### RECORD SET
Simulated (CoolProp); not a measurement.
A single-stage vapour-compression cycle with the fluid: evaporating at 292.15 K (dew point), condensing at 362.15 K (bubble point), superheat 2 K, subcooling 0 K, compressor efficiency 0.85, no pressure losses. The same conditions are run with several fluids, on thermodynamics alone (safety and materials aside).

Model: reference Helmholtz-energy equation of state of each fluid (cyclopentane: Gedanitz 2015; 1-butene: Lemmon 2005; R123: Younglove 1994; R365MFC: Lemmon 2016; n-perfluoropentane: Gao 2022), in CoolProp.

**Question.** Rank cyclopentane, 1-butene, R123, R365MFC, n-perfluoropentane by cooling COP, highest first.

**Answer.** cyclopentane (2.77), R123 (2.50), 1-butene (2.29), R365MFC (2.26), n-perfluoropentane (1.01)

### BRIEF
Print the material exactly as written, omitting nothing.

### TASK ANSWER
Simulated (CoolProp); not a measurement.
A single-stage vapour-compression cycle with the fluid: evaporating at 292.15 K (dew point), condensing at 362.15 K (bubble point), superheat 2 K, subcooling 0 K, compressor efficiency 0.85, no pressure losses. The same conditions are run with several fluids, on thermodynamics alone (safety and materials aside).

Model: reference Helmholtz-energy equation of state of each fluid (cyclopentane: Gedanitz 2015; 1-butene: Lemmon 2005; R123: Younglove 1994; R365MFC: Lemmon 2016; n-perfluoropentane: Gao 2022), in CoolProp.

**Question.** Rank cyclopentane, 1-butene, R123, R365MFC, n-perfluoropentane by cooling COP, highest first.

**Answer.** cyclopentane (2.77), R123 (2.50), 1-butene (2.29), R365MFC (2.26), n-perfluoropentane (1.01)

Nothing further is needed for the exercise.